Work task:
Retype all of the records shown beneath this task, exactly as they stand.

Information:
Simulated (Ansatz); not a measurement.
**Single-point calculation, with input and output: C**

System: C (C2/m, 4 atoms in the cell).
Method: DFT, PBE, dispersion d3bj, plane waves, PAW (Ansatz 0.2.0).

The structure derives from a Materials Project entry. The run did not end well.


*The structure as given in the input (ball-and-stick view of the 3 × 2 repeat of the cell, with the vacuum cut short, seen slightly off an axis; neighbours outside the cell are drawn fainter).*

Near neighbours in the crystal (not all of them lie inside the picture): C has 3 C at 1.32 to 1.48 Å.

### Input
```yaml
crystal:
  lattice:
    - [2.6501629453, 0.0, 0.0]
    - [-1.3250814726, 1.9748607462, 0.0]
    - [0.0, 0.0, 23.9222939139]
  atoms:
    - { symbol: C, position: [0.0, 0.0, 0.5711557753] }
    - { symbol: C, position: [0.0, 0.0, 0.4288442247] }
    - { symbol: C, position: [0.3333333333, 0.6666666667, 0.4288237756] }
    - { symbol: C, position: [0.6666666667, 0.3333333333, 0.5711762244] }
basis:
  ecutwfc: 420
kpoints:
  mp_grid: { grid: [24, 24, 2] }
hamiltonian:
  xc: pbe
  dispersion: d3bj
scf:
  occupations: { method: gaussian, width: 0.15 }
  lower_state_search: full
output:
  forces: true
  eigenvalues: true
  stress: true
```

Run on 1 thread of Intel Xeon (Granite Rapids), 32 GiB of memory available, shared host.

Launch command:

Your solution:
Simulated (Ansatz); not a measurement.
**Single-point calculation, with input and output: C**

System: C (C2/m, 4 atoms in the cell).
Method: DFT, PBE, dispersion d3bj, plane waves, PAW (Ansatz 0.2.0).

The structure derives from a Materials Project entry. The run did not end well.


*The structure as given in the input (ball-and-stick view of the 3 × 2 repeat of the cell, with the vacuum cut short, seen slightly off an axis; neighbours outside the cell are drawn fainter).*

Near neighbours in the crystal (not all of them lie inside the picture): C has 3 C at 1.32 to 1.48 Å.

### Input
```yaml
crystal:
  lattice:
    - [2.6501629453, 0.0, 0.0]
    - [-1.3250814726, 1.9748607462, 0.0]
    - [0.0, 0.0, 23.9222939139]
  atoms:
    - { symbol: C, position: [0.0, 0.0, 0.5711557753] }
    - { symbol: C, position: [0.0, 0.0, 0.4288442247] }
    - { symbol: C, position: [0.3333333333, 0.6666666667, 0.4288237756] }
    - { symbol: C, position: [0.6666666667, 0.3333333333, 0.5711762244] }
basis:
  ecutwfc: 420
kpoints:
  mp_grid: { grid: [24, 24, 2] }
hamiltonian:
  xc: pbe
  dispersion: d3bj
scf:
  occupations: { method: gaussian, width: 0.15 }
  lower_state_search: full
output:
  forces: true
  eigenvalues: true
  stress: true
```

Run on 1 thread of Intel Xeon (Granite Rapids), 32 GiB of memory available, shared host.

Launch command:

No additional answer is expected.